*** DATA ***
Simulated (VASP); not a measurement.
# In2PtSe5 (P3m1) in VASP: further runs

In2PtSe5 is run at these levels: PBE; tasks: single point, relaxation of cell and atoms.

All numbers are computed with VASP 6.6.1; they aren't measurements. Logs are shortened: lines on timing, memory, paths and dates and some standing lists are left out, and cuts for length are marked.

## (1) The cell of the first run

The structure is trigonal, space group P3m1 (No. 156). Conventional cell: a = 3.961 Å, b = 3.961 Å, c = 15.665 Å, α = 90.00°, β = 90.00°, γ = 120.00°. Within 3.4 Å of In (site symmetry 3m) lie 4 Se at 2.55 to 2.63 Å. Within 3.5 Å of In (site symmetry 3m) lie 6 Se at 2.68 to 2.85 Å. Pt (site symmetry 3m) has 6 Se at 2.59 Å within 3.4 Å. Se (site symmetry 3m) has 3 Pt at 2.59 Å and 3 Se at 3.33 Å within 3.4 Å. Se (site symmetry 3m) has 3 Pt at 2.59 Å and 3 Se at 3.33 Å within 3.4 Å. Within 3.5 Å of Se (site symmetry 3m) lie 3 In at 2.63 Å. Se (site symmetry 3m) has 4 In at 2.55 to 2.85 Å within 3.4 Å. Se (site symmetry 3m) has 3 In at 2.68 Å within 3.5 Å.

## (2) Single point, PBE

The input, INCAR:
*** End of DATA ***

● ASSIGNED TASK:
Please repeat each line above exactly.

● ANSWER SECTION:
Simulated (VASP); not a measurement.
# In2PtSe5 (P3m1) in VASP: further runs

In2PtSe5 is run at these levels: PBE; tasks: single point, relaxation of cell and atoms.

All numbers are computed with VASP 6.6.1; they aren't measurements. Logs are shortened: lines on timing, memory, paths and dates and some standing lists are left out, and cuts for length are marked.

## (1) The cell of the first run

The structure is trigonal, space group P3m1 (No. 156). Conventional cell: a = 3.961 Å, b = 3.961 Å, c = 15.665 Å, α = 90.00°, β = 90.00°, γ = 120.00°. Within 3.4 Å of In (site symmetry 3m) lie 4 Se at 2.55 to 2.63 Å. Within 3.5 Å of In (site symmetry 3m) lie 6 Se at 2.68 to 2.85 Å. Pt (site symmetry 3m) has 6 Se at 2.59 Å within 3.4 Å. Se (site symmetry 3m) has 3 Pt at 2.59 Å and 3 Se at 3.33 Å within 3.4 Å. Se (site symmetry 3m) has 3 Pt at 2.59 Å and 3 Se at 3.33 Å within 3.4 Å. Within 3.5 Å of Se (site symmetry 3m) lie 3 In at 2.63 Å. Se (site symmetry 3m) has 4 In at 2.55 to 2.85 Å within 3.4 Å. Se (site symmetry 3m) has 3 In at 2.68 Å within 3.5 Å.

## (2) Single point, PBE

The input, INCAR:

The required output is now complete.